• _Provided records_:
● ● ●

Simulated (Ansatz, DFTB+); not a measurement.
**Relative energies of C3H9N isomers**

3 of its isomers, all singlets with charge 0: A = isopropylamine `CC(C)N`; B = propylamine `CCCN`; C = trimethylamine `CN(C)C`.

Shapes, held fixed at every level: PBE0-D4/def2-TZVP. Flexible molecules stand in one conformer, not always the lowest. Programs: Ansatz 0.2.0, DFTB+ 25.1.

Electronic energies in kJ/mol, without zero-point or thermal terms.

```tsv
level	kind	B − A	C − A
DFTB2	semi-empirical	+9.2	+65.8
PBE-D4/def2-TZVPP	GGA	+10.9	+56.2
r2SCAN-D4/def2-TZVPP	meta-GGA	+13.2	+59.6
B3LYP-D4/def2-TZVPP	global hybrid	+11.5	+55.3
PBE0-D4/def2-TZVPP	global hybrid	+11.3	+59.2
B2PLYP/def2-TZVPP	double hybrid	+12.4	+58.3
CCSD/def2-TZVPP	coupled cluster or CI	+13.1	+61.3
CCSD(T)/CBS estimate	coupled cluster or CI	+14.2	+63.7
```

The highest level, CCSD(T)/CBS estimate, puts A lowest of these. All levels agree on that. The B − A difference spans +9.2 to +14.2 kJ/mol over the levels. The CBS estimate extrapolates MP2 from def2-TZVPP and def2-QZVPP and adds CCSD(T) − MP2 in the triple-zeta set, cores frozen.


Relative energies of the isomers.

● ● ●

• _Task item_: Starting at the first line of the listing, retype every line up to and including the one with "3 of its isomers, all".

• _Solution_:
Simulated (Ansatz, DFTB+); not a measurement.
**Relative energies of C3H9N isomers**

3 of its isomers, all singlets with charge 0: A = isopropylamine `CC(C)N`; B = propylamine `CCCN`; C = trimethylamine `CN(C)C`.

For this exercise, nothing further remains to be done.